### Exercise
Output the data below line for line, exactly, up to and including the line where "Levels at points" appears.

### Data shown
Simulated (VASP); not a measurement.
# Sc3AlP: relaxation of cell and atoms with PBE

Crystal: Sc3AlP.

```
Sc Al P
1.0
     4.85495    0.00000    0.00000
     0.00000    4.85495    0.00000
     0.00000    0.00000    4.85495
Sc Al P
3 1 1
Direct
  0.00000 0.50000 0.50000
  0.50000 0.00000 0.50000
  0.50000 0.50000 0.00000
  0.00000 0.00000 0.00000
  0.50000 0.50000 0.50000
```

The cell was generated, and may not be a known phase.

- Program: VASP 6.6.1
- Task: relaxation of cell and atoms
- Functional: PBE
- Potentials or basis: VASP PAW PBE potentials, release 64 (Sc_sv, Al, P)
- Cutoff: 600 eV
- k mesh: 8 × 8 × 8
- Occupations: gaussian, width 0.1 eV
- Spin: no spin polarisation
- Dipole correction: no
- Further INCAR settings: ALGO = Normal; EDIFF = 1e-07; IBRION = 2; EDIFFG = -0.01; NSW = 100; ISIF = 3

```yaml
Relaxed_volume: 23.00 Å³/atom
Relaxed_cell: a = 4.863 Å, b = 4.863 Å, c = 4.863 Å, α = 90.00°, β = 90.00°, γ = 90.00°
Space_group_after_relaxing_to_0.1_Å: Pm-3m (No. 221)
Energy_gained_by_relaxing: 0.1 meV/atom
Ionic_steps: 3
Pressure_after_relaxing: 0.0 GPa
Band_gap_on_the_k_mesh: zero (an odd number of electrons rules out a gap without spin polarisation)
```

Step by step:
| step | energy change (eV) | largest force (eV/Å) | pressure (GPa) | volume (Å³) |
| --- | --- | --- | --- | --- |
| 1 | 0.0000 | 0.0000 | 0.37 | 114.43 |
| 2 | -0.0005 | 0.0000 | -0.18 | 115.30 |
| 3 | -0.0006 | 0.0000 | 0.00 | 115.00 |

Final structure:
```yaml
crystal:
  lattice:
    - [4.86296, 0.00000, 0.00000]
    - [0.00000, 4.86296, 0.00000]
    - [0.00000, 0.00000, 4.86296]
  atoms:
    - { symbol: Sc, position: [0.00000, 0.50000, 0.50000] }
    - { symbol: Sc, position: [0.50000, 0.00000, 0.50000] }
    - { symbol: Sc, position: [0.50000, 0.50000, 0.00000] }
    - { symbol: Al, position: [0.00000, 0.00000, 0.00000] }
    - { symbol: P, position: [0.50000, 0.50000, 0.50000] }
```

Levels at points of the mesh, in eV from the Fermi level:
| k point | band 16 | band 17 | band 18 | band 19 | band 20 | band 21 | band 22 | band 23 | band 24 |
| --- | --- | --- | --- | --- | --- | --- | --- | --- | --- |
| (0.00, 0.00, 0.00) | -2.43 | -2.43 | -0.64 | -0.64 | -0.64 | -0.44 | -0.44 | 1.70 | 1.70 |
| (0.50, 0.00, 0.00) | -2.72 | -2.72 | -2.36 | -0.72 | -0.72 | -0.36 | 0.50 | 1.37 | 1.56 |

### Exercise result
Simulated (VASP); not a measurement.
# Sc3AlP: relaxation of cell and atoms with PBE

Crystal: Sc3AlP.

```
Sc Al P
1.0
     4.85495    0.00000    0.00000
     0.00000    4.85495    0.00000
     0.00000    0.00000    4.85495
Sc Al P
3 1 1
Direct
  0.00000 0.50000 0.50000
  0.50000 0.00000 0.50000
  0.50000 0.50000 0.00000
  0.00000 0.00000 0.00000
  0.50000 0.50000 0.50000
```

The cell was generated, and may not be a known phase.

- Program: VASP 6.6.1
- Task: relaxation of cell and atoms
- Functional: PBE
- Potentials or basis: VASP PAW PBE potentials, release 64 (Sc_sv, Al, P)
- Cutoff: 600 eV
- k mesh: 8 × 8 × 8
- Occupations: gaussian, width 0.1 eV
- Spin: no spin polarisation
- Dipole correction: no
- Further INCAR settings: ALGO = Normal; EDIFF = 1e-07; IBRION = 2; EDIFFG = -0.01; NSW = 100; ISIF = 3

```yaml
Relaxed_volume: 23.00 Å³/atom
Relaxed_cell: a = 4.863 Å, b = 4.863 Å, c = 4.863 Å, α = 90.00°, β = 90.00°, γ = 90.00°
Space_group_after_relaxing_to_0.1_Å: Pm-3m (No. 221)
Energy_gained_by_relaxing: 0.1 meV/atom
Ionic_steps: 3
Pressure_after_relaxing: 0.0 GPa
Band_gap_on_the_k_mesh: zero (an odd number of electrons rules out a gap without spin polarisation)
```

Step by step:
| step | energy change (eV) | largest force (eV/Å) | pressure (GPa) | volume (Å³) |
| --- | --- | --- | --- | --- |
| 1 | 0.0000 | 0.0000 | 0.37 | 114.43 |
| 2 | -0.0005 | 0.0000 | -0.18 | 115.30 |
| 3 | -0.0006 | 0.0000 | 0.00 | 115.00 |

Final structure:
```yaml
crystal:
  lattice:
    - [4.86296, 0.00000, 0.00000]
    - [0.00000, 4.86296, 0.00000]
    - [0.00000, 0.00000, 4.86296]
  atoms:
    - { symbol: Sc, position: [0.00000, 0.50000, 0.50000] }
    - { symbol: Sc, position: [0.50000, 0.00000, 0.50000] }
    - { symbol: Sc, position: [0.50000, 0.50000, 0.00000] }
    - { symbol: Al, position: [0.00000, 0.00000, 0.00000] }
    - { symbol: P, position: [0.50000, 0.50000, 0.50000] }
```

Levels at points of the mesh, in eV from the Fermi level:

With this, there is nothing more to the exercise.